_GIVEN ENTRIES:_
————————

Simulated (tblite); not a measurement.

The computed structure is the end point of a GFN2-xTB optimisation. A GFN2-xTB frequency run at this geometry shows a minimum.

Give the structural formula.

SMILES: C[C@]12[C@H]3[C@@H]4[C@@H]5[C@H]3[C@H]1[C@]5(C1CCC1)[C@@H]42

————————

In the listing above, start at the line with "The computed structure", go on through the line with "Give the structural formula.", and copy each of those lines exactly; leave out all the rest.

_YOUR RESPONSE:_
The computed structure is the end point of a GFN2-xTB optimisation. A GFN2-xTB frequency run at this geometry shows a minimum.

Give the structural formula.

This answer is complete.